Assignment
In the data below, find the line containing "After 7 energy", then set down that line and every later line up to and including the line containing "Bonds are judged", exactly.

Dataset extract
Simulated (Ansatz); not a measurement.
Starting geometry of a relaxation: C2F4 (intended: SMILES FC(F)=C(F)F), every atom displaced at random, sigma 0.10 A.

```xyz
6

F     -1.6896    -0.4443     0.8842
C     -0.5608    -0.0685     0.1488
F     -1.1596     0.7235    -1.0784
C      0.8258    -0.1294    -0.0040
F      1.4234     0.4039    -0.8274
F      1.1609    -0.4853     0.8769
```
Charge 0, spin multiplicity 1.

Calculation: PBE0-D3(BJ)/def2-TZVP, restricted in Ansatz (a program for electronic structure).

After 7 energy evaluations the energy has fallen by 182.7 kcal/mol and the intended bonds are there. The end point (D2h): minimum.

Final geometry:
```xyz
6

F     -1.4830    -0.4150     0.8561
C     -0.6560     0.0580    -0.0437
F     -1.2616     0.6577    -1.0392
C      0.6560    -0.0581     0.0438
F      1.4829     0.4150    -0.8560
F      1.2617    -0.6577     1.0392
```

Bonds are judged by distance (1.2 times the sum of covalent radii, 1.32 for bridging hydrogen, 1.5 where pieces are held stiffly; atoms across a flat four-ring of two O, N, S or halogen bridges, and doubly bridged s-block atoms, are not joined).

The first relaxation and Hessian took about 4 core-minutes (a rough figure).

Expected answer
After 7 energy evaluations the energy has fallen by 182.7 kcal/mol and the intended bonds are there. The end point (D2h): minimum.

Final geometry:
```xyz
6

F     -1.4830    -0.4150     0.8561
C     -0.6560     0.0580    -0.0437
F     -1.2616     0.6577    -1.0392
C      0.6560    -0.0581     0.0438
F      1.4829     0.4150    -0.8560
F      1.2617    -0.6577     1.0392
```

Bonds are judged by distance (1.2 times the sum of covalent radii, 1.32 for bridging hydrogen, 1.5 where pieces are held stiffly; atoms across a flat four-ring of two O, N, S or halogen bridges, and doubly bridged s-block atoms, are not joined).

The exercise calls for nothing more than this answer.